• **Data records**:
====

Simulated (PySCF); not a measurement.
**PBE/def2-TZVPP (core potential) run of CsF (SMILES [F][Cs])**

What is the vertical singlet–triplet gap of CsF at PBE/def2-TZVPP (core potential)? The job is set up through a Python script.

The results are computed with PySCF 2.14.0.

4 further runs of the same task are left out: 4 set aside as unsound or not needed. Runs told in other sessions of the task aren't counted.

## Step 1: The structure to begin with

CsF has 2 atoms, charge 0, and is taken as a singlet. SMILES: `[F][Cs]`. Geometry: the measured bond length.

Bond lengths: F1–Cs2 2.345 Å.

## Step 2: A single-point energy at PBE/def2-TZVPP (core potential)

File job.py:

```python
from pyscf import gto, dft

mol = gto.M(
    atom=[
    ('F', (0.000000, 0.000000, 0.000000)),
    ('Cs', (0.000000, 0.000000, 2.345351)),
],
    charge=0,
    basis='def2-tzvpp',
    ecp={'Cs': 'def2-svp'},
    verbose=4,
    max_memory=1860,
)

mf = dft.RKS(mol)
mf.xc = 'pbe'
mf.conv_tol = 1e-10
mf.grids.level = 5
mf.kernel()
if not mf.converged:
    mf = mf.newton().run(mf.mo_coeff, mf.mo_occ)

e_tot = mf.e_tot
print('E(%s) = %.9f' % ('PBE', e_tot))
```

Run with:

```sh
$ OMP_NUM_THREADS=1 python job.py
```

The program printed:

====

• **Work item**:
Return all data verbatim.

• **Answer section**:
Simulated (PySCF); not a measurement.
**PBE/def2-TZVPP (core potential) run of CsF (SMILES [F][Cs])**

What is the vertical singlet–triplet gap of CsF at PBE/def2-TZVPP (core potential)? The job is set up through a Python script.

The results are computed with PySCF 2.14.0.

4 further runs of the same task are left out: 4 set aside as unsound or not needed. Runs told in other sessions of the task aren't counted.

## Step 1: The structure to begin with

CsF has 2 atoms, charge 0, and is taken as a singlet. SMILES: `[F][Cs]`. Geometry: the measured bond length.

Bond lengths: F1–Cs2 2.345 Å.

## Step 2: A single-point energy at PBE/def2-TZVPP (core potential)

File job.py:

```python
from pyscf import gto, dft

mol = gto.M(
    atom=[
    ('F', (0.000000, 0.000000, 0.000000)),
    ('Cs', (0.000000, 0.000000, 2.345351)),
],
    charge=0,
    basis='def2-tzvpp',
    ecp={'Cs': 'def2-svp'},
    verbose=4,
    max_memory=1860,
)

mf = dft.RKS(mol)
mf.xc = 'pbe'
mf.conv_tol = 1e-10
mf.grids.level = 5
mf.kernel()
if not mf.converged:
    mf = mf.newton().run(mf.mo_coeff, mf.mo_occ)

e_tot = mf.e_tot
print('E(%s) = %.9f' % ('PBE', e_tot))
```

Run with:

```sh
$ OMP_NUM_THREADS=1 python job.py
```

The program printed:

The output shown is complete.